BEGIN

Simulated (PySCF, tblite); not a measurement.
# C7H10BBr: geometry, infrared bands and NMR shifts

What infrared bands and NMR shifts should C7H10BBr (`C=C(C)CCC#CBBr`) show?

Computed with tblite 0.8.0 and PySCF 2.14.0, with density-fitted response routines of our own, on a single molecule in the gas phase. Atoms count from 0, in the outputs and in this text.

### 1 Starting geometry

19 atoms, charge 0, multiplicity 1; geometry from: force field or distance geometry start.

END

- [Brief]: From the first line to the last, transcribe the data exactly.

- [Answer section]:
Simulated (PySCF, tblite); not a measurement.
# C7H10BBr: geometry, infrared bands and NMR shifts

What infrared bands and NMR shifts should C7H10BBr (`C=C(C)CCC#CBBr`) show?

Computed with tblite 0.8.0 and PySCF 2.14.0, with density-fitted response routines of our own, on a single molecule in the gas phase. Atoms count from 0, in the outputs and in this text.

### 1 Starting geometry

19 atoms, charge 0, multiplicity 1; geometry from: force field or distance geometry start.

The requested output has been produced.